* **WORK TASK**: Every single entry below should be reproduced verbatim.

EXTRACTED ENTRIES section start
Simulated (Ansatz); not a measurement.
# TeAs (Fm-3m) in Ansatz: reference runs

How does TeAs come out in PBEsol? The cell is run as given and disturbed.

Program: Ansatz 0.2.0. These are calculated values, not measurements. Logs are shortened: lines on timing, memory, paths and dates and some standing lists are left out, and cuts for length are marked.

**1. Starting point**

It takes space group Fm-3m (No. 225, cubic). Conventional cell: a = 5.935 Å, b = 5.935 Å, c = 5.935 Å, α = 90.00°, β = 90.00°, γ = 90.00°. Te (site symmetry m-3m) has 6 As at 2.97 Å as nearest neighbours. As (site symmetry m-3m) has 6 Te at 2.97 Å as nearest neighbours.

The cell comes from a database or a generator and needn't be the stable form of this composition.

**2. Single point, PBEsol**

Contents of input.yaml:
EXTRACTED ENTRIES section end

* **RESULT**:
Simulated (Ansatz); not a measurement.
# TeAs (Fm-3m) in Ansatz: reference runs

How does TeAs come out in PBEsol? The cell is run as given and disturbed.

Program: Ansatz 0.2.0. These are calculated values, not measurements. Logs are shortened: lines on timing, memory, paths and dates and some standing lists are left out, and cuts for length are marked.

**1. Starting point**

It takes space group Fm-3m (No. 225, cubic). Conventional cell: a = 5.935 Å, b = 5.935 Å, c = 5.935 Å, α = 90.00°, β = 90.00°, γ = 90.00°. Te (site symmetry m-3m) has 6 As at 2.97 Å as nearest neighbours. As (site symmetry m-3m) has 6 Te at 2.97 Å as nearest neighbours.

The cell comes from a database or a generator and needn't be the stable form of this composition.

**2. Single point, PBEsol**

Contents of input.yaml:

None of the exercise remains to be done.